### Data for review
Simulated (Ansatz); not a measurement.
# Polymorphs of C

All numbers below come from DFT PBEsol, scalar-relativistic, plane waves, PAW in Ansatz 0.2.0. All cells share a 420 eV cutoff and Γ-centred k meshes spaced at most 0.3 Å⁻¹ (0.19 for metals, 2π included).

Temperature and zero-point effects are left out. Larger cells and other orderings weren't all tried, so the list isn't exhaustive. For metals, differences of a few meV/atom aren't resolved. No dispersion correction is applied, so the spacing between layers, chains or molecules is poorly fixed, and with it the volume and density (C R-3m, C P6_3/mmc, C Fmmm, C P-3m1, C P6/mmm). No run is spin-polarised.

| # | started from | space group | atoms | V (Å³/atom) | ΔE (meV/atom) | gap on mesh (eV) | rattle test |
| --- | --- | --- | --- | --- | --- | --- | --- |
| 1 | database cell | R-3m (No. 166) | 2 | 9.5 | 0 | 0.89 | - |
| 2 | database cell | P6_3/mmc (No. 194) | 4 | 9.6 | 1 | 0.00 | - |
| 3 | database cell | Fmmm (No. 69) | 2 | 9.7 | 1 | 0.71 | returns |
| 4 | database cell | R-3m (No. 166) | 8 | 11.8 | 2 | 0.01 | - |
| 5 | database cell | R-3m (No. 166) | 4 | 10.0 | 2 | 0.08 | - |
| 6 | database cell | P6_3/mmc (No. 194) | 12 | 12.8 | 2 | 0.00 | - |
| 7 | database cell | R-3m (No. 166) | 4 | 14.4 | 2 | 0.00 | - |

### Task item
Write out the data once more, word for word.

### Task output
Simulated (Ansatz); not a measurement.
# Polymorphs of C

All numbers below come from DFT PBEsol, scalar-relativistic, plane waves, PAW in Ansatz 0.2.0. All cells share a 420 eV cutoff and Γ-centred k meshes spaced at most 0.3 Å⁻¹ (0.19 for metals, 2π included).

Temperature and zero-point effects are left out. Larger cells and other orderings weren't all tried, so the list isn't exhaustive. For metals, differences of a few meV/atom aren't resolved. No dispersion correction is applied, so the spacing between layers, chains or molecules is poorly fixed, and with it the volume and density (C R-3m, C P6_3/mmc, C Fmmm, C P-3m1, C P6/mmm). No run is spin-polarised.

| # | started from | space group | atoms | V (Å³/atom) | ΔE (meV/atom) | gap on mesh (eV) | rattle test |
| --- | --- | --- | --- | --- | --- | --- | --- |
| 1 | database cell | R-3m (No. 166) | 2 | 9.5 | 0 | 0.89 | - |
| 2 | database cell | P6_3/mmc (No. 194) | 4 | 9.6 | 1 | 0.00 | - |
| 3 | database cell | Fmmm (No. 69) | 2 | 9.7 | 1 | 0.71 | returns |
| 4 | database cell | R-3m (No. 166) | 8 | 11.8 | 2 | 0.01 | - |
| 5 | database cell | R-3m (No. 166) | 4 | 10.0 | 2 | 0.08 | - |
| 6 | database cell | P6_3/mmc (No. 194) | 12 | 12.8 | 2 | 0.00 | - |
| 7 | database cell | R-3m (No. 166) | 4 | 14.4 | 2 | 0.00 | - |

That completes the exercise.